Repeat the data precisely as given.

Excerpted data below:
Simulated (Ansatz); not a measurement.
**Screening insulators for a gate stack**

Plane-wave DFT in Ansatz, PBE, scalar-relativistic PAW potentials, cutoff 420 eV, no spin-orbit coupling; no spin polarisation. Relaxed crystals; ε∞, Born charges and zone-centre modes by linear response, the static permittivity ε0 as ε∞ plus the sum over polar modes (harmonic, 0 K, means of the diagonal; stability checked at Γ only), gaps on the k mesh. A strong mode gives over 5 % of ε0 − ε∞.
End of Excerpted data.

### [Written answer]
Simulated (Ansatz); not a measurement.
**Screening insulators for a gate stack**

Plane-wave DFT in Ansatz, PBE, scalar-relativistic PAW potentials, cutoff 420 eV, no spin-orbit coupling; no spin polarisation. Relaxed crystals; ε∞, Born charges and zone-centre modes by linear response, the static permittivity ε0 as ε∞ plus the sum over polar modes (harmonic, 0 K, means of the diagonal; stability checked at Γ only), gaps on the k mesh. A strong mode gives over 5 % of ε0 − ε∞.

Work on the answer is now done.